Set down the entries once more, exactly as given.

═══ Excerpted records
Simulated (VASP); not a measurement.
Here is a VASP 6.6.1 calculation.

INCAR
══════

◆ Reply ◆
Simulated (VASP); not a measurement.
Here is a VASP 6.6.1 calculation.

INCAR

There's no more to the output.